Source material
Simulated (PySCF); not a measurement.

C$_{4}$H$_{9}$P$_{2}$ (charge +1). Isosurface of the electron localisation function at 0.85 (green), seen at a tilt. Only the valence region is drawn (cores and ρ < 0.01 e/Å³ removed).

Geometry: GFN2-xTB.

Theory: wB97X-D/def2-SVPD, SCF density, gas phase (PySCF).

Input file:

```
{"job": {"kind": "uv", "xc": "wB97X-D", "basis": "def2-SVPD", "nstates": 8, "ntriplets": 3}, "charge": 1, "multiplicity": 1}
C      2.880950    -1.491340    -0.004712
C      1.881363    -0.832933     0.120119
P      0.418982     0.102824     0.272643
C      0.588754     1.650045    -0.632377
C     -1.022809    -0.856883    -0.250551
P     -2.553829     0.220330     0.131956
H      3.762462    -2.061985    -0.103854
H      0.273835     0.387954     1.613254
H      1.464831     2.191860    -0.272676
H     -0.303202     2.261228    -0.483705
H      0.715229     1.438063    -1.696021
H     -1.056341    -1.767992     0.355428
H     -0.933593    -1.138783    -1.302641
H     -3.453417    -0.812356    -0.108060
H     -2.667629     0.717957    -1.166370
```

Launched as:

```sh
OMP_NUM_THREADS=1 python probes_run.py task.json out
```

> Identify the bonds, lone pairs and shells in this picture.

Exercise
Would you reproduce every record above exactly as it appears?

Answer space
Simulated (PySCF); not a measurement.

C$_{4}$H$_{9}$P$_{2}$ (charge +1). Isosurface of the electron localisation function at 0.85 (green), seen at a tilt. Only the valence region is drawn (cores and ρ < 0.01 e/Å³ removed).

Geometry: GFN2-xTB.

Theory: wB97X-D/def2-SVPD, SCF density, gas phase (PySCF).

Input file:

```
{"job": {"kind": "uv", "xc": "wB97X-D", "basis": "def2-SVPD", "nstates": 8, "ntriplets": 3}, "charge": 1, "multiplicity": 1}
C      2.880950    -1.491340    -0.004712
C      1.881363    -0.832933     0.120119
P      0.418982     0.102824     0.272643
C      0.588754     1.650045    -0.632377
C     -1.022809    -0.856883    -0.250551
P     -2.553829     0.220330     0.131956
H      3.762462    -2.061985    -0.103854
H      0.273835     0.387954     1.613254
H      1.464831     2.191860    -0.272676
H     -0.303202     2.261228    -0.483705
H      0.715229     1.438063    -1.696021
H     -1.056341    -1.767992     0.355428
H     -0.933593    -1.138783    -1.302641
H     -3.453417    -0.812356    -0.108060
H     -2.667629     0.717957    -1.166370
```

Launched as:

```sh
OMP_NUM_THREADS=1 python probes_run.py task.json out
```

> Identify the bonds, lone pairs and shells in this picture.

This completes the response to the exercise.